● **ACTIVITY**
Transcribe the records below exactly, from their first line through the line containing "- gap on the". Omit every line after it.

● **EXCERPTED RECORDS**
*** Begin section ***

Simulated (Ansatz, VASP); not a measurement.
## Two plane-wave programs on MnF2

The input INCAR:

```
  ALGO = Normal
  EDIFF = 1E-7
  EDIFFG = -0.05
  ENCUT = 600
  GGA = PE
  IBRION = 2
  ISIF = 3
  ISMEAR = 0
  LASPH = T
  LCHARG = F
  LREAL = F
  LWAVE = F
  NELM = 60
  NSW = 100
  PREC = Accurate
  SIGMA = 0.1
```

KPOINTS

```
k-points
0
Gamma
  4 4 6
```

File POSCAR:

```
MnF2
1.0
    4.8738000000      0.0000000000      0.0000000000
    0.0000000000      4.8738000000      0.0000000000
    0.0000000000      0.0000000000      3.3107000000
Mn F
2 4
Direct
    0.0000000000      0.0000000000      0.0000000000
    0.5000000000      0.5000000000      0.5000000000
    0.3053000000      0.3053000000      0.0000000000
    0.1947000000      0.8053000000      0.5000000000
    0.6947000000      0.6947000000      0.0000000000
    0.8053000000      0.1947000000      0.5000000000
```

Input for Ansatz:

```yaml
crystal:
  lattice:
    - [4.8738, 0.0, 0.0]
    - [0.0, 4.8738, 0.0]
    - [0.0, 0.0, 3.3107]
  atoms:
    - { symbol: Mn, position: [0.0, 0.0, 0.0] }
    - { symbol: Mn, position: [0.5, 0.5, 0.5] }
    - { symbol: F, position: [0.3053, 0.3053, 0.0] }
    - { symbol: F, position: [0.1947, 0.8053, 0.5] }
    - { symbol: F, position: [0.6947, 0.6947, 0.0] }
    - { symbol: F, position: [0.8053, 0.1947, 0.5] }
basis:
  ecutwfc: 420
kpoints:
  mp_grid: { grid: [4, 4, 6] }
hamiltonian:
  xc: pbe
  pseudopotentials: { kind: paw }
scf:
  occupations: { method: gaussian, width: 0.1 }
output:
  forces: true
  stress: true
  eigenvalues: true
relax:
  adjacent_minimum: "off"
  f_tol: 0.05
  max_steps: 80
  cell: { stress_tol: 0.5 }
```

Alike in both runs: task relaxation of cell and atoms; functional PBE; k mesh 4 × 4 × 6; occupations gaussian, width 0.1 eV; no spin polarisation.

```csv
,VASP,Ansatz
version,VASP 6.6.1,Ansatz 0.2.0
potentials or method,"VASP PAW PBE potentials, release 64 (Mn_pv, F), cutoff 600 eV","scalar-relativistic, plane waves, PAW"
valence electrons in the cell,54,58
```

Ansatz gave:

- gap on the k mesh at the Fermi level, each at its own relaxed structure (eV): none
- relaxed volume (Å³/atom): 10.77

*** End section ***

● **EXERCISE ANSWER**
Simulated (Ansatz, VASP); not a measurement.
## Two plane-wave programs on MnF2

The input INCAR:

```
  ALGO = Normal
  EDIFF = 1E-7
  EDIFFG = -0.05
  ENCUT = 600
  GGA = PE
  IBRION = 2
  ISIF = 3
  ISMEAR = 0
  LASPH = T
  LCHARG = F
  LREAL = F
  LWAVE = F
  NELM = 60
  NSW = 100
  PREC = Accurate
  SIGMA = 0.1
```

KPOINTS

```
k-points
0
Gamma
  4 4 6
```

File POSCAR:

```
MnF2
1.0
    4.8738000000      0.0000000000      0.0000000000
    0.0000000000      4.8738000000      0.0000000000
    0.0000000000      0.0000000000      3.3107000000
Mn F
2 4
Direct
    0.0000000000      0.0000000000      0.0000000000
    0.5000000000      0.5000000000      0.5000000000
    0.3053000000      0.3053000000      0.0000000000
    0.1947000000      0.8053000000      0.5000000000
    0.6947000000      0.6947000000      0.0000000000
    0.8053000000      0.1947000000      0.5000000000
```

Input for Ansatz:

```yaml
crystal:
  lattice:
    - [4.8738, 0.0, 0.0]
    - [0.0, 4.8738, 0.0]
    - [0.0, 0.0, 3.3107]
  atoms:
    - { symbol: Mn, position: [0.0, 0.0, 0.0] }
    - { symbol: Mn, position: [0.5, 0.5, 0.5] }
    - { symbol: F, position: [0.3053, 0.3053, 0.0] }
    - { symbol: F, position: [0.1947, 0.8053, 0.5] }
    - { symbol: F, position: [0.6947, 0.6947, 0.0] }
    - { symbol: F, position: [0.8053, 0.1947, 0.5] }
basis:
  ecutwfc: 420
kpoints:
  mp_grid: { grid: [4, 4, 6] }
hamiltonian:
  xc: pbe
  pseudopotentials: { kind: paw }
scf:
  occupations: { method: gaussian, width: 0.1 }
output:
  forces: true
  stress: true
  eigenvalues: true
relax:
  adjacent_minimum: "off"
  f_tol: 0.05
  max_steps: 80
  cell: { stress_tol: 0.5 }
```

Alike in both runs: task relaxation of cell and atoms; functional PBE; k mesh 4 × 4 × 6; occupations gaussian, width 0.1 eV; no spin polarisation.

```csv
,VASP,Ansatz
version,VASP 6.6.1,Ansatz 0.2.0
potentials or method,"VASP PAW PBE potentials, release 64 (Mn_pv, F), cutoff 600 eV","scalar-relativistic, plane waves, PAW"
valence electrons in the cell,54,58
```

Ansatz gave:

- gap on the k mesh at the Fermi level, each at its own relaxed structure (eV): none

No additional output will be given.